[Information shown Boundary: Start]

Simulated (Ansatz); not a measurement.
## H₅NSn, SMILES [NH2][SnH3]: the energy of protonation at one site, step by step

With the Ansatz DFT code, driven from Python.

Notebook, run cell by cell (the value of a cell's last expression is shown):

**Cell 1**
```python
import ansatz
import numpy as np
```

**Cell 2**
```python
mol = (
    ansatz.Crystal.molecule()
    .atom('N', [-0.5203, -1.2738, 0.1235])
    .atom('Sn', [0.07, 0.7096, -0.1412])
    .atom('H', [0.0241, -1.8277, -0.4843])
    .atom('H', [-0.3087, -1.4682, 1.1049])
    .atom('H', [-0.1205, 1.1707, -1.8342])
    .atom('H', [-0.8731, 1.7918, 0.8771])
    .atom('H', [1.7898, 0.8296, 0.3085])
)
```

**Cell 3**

[Information shown Boundary: End]

### Work order
Would you output all the records above exactly as written?

### Task solution
Simulated (Ansatz); not a measurement.
## H₅NSn, SMILES [NH2][SnH3]: the energy of protonation at one site, step by step

With the Ansatz DFT code, driven from Python.

Notebook, run cell by cell (the value of a cell's last expression is shown):

**Cell 1**
```python
import ansatz
import numpy as np
```

**Cell 2**
```python
mol = (
    ansatz.Crystal.molecule()
    .atom('N', [-0.5203, -1.2738, 0.1235])
    .atom('Sn', [0.07, 0.7096, -0.1412])
    .atom('H', [0.0241, -1.8277, -0.4843])
    .atom('H', [-0.3087, -1.4682, 1.1049])
    .atom('H', [-0.1205, 1.1707, -1.8342])
    .atom('H', [-0.8731, 1.7918, 0.8771])
    .atom('H', [1.7898, 0.8296, 0.3085])
)
```

**Cell 3**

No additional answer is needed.